▶ WORK REQUEST
Word for word, retype every line of the data.

++++++++
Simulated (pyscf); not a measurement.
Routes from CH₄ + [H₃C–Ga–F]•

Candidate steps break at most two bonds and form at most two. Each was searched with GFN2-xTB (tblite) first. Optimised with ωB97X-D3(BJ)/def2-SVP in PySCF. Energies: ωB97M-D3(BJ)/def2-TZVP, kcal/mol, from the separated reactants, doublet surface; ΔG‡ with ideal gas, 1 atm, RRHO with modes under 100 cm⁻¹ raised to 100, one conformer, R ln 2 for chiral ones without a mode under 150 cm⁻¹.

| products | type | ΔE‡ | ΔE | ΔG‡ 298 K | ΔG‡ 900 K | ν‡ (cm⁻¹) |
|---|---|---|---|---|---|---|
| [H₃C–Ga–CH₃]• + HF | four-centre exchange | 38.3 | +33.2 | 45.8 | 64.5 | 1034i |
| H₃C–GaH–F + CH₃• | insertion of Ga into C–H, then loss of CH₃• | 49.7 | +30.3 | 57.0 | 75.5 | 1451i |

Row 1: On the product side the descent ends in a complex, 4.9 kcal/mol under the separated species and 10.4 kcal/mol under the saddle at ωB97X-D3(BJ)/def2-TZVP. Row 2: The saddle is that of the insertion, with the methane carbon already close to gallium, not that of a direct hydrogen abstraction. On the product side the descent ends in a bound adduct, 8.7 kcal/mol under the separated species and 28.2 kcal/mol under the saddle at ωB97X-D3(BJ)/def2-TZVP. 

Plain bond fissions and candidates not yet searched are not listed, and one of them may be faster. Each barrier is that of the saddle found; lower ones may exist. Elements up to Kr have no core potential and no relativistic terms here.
++++++++

▶ REPLY
Simulated (pyscf); not a measurement.
Routes from CH₄ + [H₃C–Ga–F]•

Candidate steps break at most two bonds and form at most two. Each was searched with GFN2-xTB (tblite) first. Optimised with ωB97X-D3(BJ)/def2-SVP in PySCF. Energies: ωB97M-D3(BJ)/def2-TZVP, kcal/mol, from the separated reactants, doublet surface; ΔG‡ with ideal gas, 1 atm, RRHO with modes under 100 cm⁻¹ raised to 100, one conformer, R ln 2 for chiral ones without a mode under 150 cm⁻¹.

| products | type | ΔE‡ | ΔE | ΔG‡ 298 K | ΔG‡ 900 K | ν‡ (cm⁻¹) |
|---|---|---|---|---|---|---|
| [H₃C–Ga–CH₃]• + HF | four-centre exchange | 38.3 | +33.2 | 45.8 | 64.5 | 1034i |
| H₃C–GaH–F + CH₃• | insertion of Ga into C–H, then loss of CH₃• | 49.7 | +30.3 | 57.0 | 75.5 | 1451i |

Row 1: On the product side the descent ends in a complex, 4.9 kcal/mol under the separated species and 10.4 kcal/mol under the saddle at ωB97X-D3(BJ)/def2-TZVP. Row 2: The saddle is that of the insertion, with the methane carbon already close to gallium, not that of a direct hydrogen abstraction. On the product side the descent ends in a bound adduct, 8.7 kcal/mol under the separated species and 28.2 kcal/mol under the saddle at ωB97X-D3(BJ)/def2-TZVP. 

Plain bond fissions and candidates not yet searched are not listed, and one of them may be faster. Each barrier is that of the saddle found; lower ones may exist. Elements up to Kr have no core potential and no relativistic terms here.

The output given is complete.